> [Given information]
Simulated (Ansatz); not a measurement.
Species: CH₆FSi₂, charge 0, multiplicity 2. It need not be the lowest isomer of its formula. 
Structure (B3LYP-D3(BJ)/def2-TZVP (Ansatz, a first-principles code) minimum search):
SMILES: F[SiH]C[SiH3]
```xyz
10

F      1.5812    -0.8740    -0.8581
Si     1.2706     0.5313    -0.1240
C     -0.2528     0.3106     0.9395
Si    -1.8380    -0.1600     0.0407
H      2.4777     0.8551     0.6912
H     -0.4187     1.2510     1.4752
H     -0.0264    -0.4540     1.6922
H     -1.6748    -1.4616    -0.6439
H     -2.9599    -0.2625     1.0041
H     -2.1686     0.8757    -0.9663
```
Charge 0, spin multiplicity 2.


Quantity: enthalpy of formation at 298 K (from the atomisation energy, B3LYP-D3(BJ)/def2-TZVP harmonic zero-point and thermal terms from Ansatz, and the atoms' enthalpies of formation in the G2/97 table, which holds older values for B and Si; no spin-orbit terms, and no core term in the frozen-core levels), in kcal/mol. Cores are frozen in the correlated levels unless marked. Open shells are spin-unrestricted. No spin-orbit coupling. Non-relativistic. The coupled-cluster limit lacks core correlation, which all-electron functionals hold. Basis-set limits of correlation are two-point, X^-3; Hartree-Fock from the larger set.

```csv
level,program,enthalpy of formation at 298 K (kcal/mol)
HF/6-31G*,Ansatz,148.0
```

> [Work item] Transcribe, with no changes, the listing above from its first line through the line with "Charge 0, spin multiplicity 2.", including that line, and stop once it is done.

> [Solution]
Simulated (Ansatz); not a measurement.
Species: CH₆FSi₂, charge 0, multiplicity 2. It need not be the lowest isomer of its formula. 
Structure (B3LYP-D3(BJ)/def2-TZVP (Ansatz, a first-principles code) minimum search):
SMILES: F[SiH]C[SiH3]
```xyz
10

F      1.5812    -0.8740    -0.8581
Si     1.2706     0.5313    -0.1240
C     -0.2528     0.3106     0.9395
Si    -1.8380    -0.1600     0.0407
H      2.4777     0.8551     0.6912
H     -0.4187     1.2510     1.4752
H     -0.0264    -0.4540     1.6922
H     -1.6748    -1.4616    -0.6439
H     -2.9599    -0.2625     1.0041
H     -2.1686     0.8757    -0.9663
```
Charge 0, spin multiplicity 2.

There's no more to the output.